WORK TASK
The first line of the entries below, the line containing "# OC3SNH4, a", and every line between them should be repeated exactly, and nothing else.

DATASET
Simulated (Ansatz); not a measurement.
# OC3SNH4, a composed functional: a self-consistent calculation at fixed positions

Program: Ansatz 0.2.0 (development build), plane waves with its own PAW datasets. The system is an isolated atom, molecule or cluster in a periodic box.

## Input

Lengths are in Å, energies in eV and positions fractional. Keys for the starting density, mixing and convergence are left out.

TASK RESULT
Simulated (Ansatz); not a measurement.
# OC3SNH4, a composed functional: a self-consistent calculation at fixed positions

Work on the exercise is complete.